Requirement:
Stop after the line containing "Each level is": print each line exactly from the first line of the listing up to that point.

####
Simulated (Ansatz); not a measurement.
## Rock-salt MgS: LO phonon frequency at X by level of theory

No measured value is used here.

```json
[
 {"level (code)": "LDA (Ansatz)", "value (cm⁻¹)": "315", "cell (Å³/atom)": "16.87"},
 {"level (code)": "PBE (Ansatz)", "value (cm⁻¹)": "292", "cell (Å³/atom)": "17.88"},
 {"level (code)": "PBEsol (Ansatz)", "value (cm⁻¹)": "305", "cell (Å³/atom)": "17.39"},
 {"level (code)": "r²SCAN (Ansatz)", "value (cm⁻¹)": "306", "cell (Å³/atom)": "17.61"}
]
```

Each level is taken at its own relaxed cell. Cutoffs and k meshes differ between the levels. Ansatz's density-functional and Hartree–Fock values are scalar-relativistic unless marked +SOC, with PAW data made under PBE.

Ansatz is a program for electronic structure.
####

Solution:
Simulated (Ansatz); not a measurement.
## Rock-salt MgS: LO phonon frequency at X by level of theory

No measured value is used here.

```json
[
 {"level (code)": "LDA (Ansatz)", "value (cm⁻¹)": "315", "cell (Å³/atom)": "16.87"},
 {"level (code)": "PBE (Ansatz)", "value (cm⁻¹)": "292", "cell (Å³/atom)": "17.88"},
 {"level (code)": "PBEsol (Ansatz)", "value (cm⁻¹)": "305", "cell (Å³/atom)": "17.39"},
 {"level (code)": "r²SCAN (Ansatz)", "value (cm⁻¹)": "306", "cell (Å³/atom)": "17.61"}
]
```

Each level is taken at its own relaxed cell. Cutoffs and k meshes differ between the levels. Ansatz's density-functional and Hartree–Fock values are scalar-relativistic unless marked +SOC, with PAW data made under PBE.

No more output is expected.